**PROVIDED INFORMATION**
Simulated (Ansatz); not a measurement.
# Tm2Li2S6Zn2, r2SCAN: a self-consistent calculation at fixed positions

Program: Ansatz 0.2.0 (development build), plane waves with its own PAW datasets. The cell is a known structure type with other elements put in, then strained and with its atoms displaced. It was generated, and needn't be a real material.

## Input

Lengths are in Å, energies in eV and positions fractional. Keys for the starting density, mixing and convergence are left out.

**WORK INSTRUCTION**
The entire listing is to be printed once more, word for word.

**EXERCISE RESPONSE**
Simulated (Ansatz); not a measurement.
# Tm2Li2S6Zn2, r2SCAN: a self-consistent calculation at fixed positions

Program: Ansatz 0.2.0 (development build), plane waves with its own PAW datasets. The cell is a known structure type with other elements put in, then strained and with its atoms displaced. It was generated, and needn't be a real material.

## Input

Lengths are in Å, energies in eV and positions fractional. Keys for the starting density, mixing and convergence are left out.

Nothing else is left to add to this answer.